[Assignment]: This task is to restate all of the entries exactly.

--- --- ---
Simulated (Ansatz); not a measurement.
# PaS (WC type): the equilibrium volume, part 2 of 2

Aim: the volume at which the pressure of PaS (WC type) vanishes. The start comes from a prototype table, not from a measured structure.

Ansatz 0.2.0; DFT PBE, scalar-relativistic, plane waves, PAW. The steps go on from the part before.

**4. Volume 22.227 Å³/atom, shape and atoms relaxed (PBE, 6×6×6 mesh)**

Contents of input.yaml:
--- --- ---

[Result]:
Simulated (Ansatz); not a measurement.
# PaS (WC type): the equilibrium volume, part 2 of 2

Aim: the volume at which the pressure of PaS (WC type) vanishes. The start comes from a prototype table, not from a measured structure.

Ansatz 0.2.0; DFT PBE, scalar-relativistic, plane waves, PAW. The steps go on from the part before.

**4. Volume 22.227 Å³/atom, shape and atoms relaxed (PBE, 6×6×6 mesh)**

Contents of input.yaml:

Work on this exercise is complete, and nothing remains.